(Beginning of Input data)
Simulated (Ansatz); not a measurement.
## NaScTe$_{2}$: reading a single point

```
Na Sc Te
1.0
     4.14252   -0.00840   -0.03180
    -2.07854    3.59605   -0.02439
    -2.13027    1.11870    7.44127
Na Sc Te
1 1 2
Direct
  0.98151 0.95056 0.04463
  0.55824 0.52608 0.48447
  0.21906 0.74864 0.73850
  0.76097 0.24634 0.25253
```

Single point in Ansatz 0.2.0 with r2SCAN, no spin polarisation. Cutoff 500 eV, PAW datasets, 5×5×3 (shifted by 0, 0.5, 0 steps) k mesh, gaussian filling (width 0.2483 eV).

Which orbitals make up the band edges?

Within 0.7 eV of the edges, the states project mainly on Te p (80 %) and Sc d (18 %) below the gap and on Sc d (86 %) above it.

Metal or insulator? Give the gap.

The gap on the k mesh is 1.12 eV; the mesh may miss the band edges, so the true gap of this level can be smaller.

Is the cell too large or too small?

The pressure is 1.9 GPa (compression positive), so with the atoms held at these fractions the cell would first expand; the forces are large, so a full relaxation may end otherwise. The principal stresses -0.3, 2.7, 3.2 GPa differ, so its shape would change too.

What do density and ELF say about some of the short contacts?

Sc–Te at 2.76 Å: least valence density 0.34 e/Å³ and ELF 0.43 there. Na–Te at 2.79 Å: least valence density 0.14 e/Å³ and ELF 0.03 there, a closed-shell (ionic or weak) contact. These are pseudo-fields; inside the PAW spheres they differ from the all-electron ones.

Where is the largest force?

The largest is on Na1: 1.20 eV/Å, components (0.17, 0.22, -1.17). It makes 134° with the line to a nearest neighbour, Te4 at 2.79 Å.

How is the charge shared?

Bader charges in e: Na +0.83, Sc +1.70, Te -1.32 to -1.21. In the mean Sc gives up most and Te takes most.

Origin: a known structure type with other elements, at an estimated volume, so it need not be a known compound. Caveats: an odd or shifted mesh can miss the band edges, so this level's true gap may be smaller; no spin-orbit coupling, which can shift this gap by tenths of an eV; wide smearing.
(End of Input data)

=== Task item ===
The lines to copy run from the start of the records above through the line holding "Metal or insulator? Give the gap."; give them exactly, both ends included, and nothing else.

=== Exercise response ===
Simulated (Ansatz); not a measurement.
## NaScTe$_{2}$: reading a single point

```
Na Sc Te
1.0
     4.14252   -0.00840   -0.03180
    -2.07854    3.59605   -0.02439
    -2.13027    1.11870    7.44127
Na Sc Te
1 1 2
Direct
  0.98151 0.95056 0.04463
  0.55824 0.52608 0.48447
  0.21906 0.74864 0.73850
  0.76097 0.24634 0.25253
```

Single point in Ansatz 0.2.0 with r2SCAN, no spin polarisation. Cutoff 500 eV, PAW datasets, 5×5×3 (shifted by 0, 0.5, 0 steps) k mesh, gaussian filling (width 0.2483 eV).

Which orbitals make up the band edges?

Within 0.7 eV of the edges, the states project mainly on Te p (80 %) and Sc d (18 %) below the gap and on Sc d (86 %) above it.

Metal or insulator? Give the gap.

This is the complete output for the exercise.